**Required action**
With the records below as your source, retype each line exactly from the top down to the line that contains "# SnS2/MgBr2: band", and include that line.

•••

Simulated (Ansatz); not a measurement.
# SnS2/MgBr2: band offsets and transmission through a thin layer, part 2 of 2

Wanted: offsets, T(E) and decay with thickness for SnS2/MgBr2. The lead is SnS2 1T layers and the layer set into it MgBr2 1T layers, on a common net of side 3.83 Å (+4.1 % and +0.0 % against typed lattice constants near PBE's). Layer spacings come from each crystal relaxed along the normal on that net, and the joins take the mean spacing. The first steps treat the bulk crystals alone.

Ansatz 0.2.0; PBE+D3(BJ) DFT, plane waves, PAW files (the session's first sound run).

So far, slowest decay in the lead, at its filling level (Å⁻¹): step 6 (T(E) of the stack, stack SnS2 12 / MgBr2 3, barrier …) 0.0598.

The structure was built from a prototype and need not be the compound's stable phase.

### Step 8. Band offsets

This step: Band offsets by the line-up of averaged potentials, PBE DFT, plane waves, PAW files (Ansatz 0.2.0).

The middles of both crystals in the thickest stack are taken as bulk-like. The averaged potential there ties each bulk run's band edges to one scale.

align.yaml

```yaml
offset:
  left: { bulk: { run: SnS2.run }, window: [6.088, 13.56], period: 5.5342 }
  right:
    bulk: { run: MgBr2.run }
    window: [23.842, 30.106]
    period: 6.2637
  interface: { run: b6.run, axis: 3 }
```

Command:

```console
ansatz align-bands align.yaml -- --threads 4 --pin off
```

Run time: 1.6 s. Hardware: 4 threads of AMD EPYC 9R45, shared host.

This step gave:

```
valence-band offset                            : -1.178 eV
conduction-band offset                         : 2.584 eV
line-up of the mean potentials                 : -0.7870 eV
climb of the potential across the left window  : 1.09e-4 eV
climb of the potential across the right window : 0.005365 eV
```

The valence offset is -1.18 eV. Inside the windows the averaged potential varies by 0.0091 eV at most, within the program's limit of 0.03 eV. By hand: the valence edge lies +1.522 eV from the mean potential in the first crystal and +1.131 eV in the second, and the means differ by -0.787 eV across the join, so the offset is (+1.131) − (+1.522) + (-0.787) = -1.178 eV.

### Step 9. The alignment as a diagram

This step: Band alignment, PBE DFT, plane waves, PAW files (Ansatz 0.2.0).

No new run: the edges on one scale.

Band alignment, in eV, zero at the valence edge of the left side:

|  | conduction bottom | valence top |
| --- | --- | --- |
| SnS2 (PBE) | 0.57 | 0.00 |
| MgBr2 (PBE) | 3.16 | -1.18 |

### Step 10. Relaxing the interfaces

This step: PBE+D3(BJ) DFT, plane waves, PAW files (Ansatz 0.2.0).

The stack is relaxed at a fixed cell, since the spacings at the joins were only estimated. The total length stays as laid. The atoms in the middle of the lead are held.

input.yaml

•••

**Task response**
Simulated (Ansatz); not a measurement.
# SnS2/MgBr2: band offsets and transmission through a thin layer, part 2 of 2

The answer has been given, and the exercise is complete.